*Brief:*
Copy out all of the entries, keeping every word the same.

*Information supplied:*
# # # # # # #

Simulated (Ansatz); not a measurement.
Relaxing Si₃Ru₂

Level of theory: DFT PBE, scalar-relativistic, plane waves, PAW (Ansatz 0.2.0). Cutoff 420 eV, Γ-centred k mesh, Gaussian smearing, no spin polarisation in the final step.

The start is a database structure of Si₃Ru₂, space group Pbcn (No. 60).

# # # # # # #

*Answer box:*
Simulated (Ansatz); not a measurement.
Relaxing Si₃Ru₂

Level of theory: DFT PBE, scalar-relativistic, plane waves, PAW (Ansatz 0.2.0). Cutoff 420 eV, Γ-centred k mesh, Gaussian smearing, no spin polarisation in the final step.

The start is a database structure of Si₃Ru₂, space group Pbcn (No. 60).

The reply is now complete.